Return the material unaltered, line by line.

Study material ▸
════

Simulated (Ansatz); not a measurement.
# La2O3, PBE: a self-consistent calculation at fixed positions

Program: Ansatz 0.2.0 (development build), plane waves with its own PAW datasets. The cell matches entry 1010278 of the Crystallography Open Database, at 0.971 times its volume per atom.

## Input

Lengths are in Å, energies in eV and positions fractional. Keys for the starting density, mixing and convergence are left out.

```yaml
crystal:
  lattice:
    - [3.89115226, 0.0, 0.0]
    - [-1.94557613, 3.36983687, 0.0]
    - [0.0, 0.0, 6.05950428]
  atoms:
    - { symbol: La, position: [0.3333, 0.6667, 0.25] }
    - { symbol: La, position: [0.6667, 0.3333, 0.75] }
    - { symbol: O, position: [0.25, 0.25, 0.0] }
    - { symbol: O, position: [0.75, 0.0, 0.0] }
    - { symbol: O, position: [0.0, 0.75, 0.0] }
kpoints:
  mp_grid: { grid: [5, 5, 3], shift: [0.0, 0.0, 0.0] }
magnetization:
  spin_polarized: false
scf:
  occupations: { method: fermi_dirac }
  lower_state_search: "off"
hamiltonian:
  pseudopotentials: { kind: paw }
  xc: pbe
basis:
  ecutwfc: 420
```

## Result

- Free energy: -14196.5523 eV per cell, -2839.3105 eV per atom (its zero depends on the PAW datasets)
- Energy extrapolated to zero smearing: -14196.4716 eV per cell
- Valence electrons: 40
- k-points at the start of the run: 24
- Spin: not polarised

════

Task response ▸
Simulated (Ansatz); not a measurement.
# La2O3, PBE: a self-consistent calculation at fixed positions

Program: Ansatz 0.2.0 (development build), plane waves with its own PAW datasets. The cell matches entry 1010278 of the Crystallography Open Database, at 0.971 times its volume per atom.

## Input

Lengths are in Å, energies in eV and positions fractional. Keys for the starting density, mixing and convergence are left out.

```yaml
crystal:
  lattice:
    - [3.89115226, 0.0, 0.0]
    - [-1.94557613, 3.36983687, 0.0]
    - [0.0, 0.0, 6.05950428]
  atoms:
    - { symbol: La, position: [0.3333, 0.6667, 0.25] }
    - { symbol: La, position: [0.6667, 0.3333, 0.75] }
    - { symbol: O, position: [0.25, 0.25, 0.0] }
    - { symbol: O, position: [0.75, 0.0, 0.0] }
    - { symbol: O, position: [0.0, 0.75, 0.0] }
kpoints:
  mp_grid: { grid: [5, 5, 3], shift: [0.0, 0.0, 0.0] }
magnetization:
  spin_polarized: false
scf:
  occupations: { method: fermi_dirac }
  lower_state_search: "off"
hamiltonian:
  pseudopotentials: { kind: paw }
  xc: pbe
basis:
  ecutwfc: 420
```

## Result

- Free energy: -14196.5523 eV per cell, -2839.3105 eV per atom (its zero depends on the PAW datasets)
- Energy extrapolated to zero smearing: -14196.4716 eV per cell
- Valence electrons: 40
- k-points at the start of the run: 24
- Spin: not polarised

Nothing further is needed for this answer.